Records shown —
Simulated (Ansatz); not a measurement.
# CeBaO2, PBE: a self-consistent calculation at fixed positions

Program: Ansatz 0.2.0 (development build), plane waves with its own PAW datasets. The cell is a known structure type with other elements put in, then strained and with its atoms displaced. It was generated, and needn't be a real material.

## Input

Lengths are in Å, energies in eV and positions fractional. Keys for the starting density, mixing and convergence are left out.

Activity — Would you reproduce all the entries exactly?

Written solution —
Simulated (Ansatz); not a measurement.
# CeBaO2, PBE: a self-consistent calculation at fixed positions

Program: Ansatz 0.2.0 (development build), plane waves with its own PAW datasets. The cell is a known structure type with other elements put in, then strained and with its atoms displaced. It was generated, and needn't be a real material.

## Input

Lengths are in Å, energies in eV and positions fractional. Keys for the starting density, mixing and convergence are left out.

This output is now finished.